Keep only the lines from the start of the data through the line containing "One way to write", and output them exactly.

+ + +
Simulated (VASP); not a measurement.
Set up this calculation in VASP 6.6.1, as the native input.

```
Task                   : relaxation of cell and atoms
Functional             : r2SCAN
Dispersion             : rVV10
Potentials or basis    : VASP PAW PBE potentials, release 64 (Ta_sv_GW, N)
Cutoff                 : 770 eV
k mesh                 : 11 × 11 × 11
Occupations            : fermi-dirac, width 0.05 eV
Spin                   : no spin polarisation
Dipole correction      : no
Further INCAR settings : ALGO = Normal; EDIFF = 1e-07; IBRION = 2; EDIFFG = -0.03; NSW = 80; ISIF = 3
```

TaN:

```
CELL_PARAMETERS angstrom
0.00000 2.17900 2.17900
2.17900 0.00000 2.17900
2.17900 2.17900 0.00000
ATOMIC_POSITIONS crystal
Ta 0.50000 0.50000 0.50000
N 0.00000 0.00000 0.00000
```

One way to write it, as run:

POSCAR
+ + +

### [RESPONSE]
Simulated (VASP); not a measurement.
Set up this calculation in VASP 6.6.1, as the native input.

```
Task                   : relaxation of cell and atoms
Functional             : r2SCAN
Dispersion             : rVV10
Potentials or basis    : VASP PAW PBE potentials, release 64 (Ta_sv_GW, N)
Cutoff                 : 770 eV
k mesh                 : 11 × 11 × 11
Occupations            : fermi-dirac, width 0.05 eV
Spin                   : no spin polarisation
Dipole correction      : no
Further INCAR settings : ALGO = Normal; EDIFF = 1e-07; IBRION = 2; EDIFFG = -0.03; NSW = 80; ISIF = 3
```

TaN:

```
CELL_PARAMETERS angstrom
0.00000 2.17900 2.17900
2.17900 0.00000 2.17900
2.17900 2.17900 0.00000
ATOMIC_POSITIONS crystal
Ta 0.50000 0.50000 0.50000
N 0.00000 0.00000 0.00000
```

One way to write it, as run:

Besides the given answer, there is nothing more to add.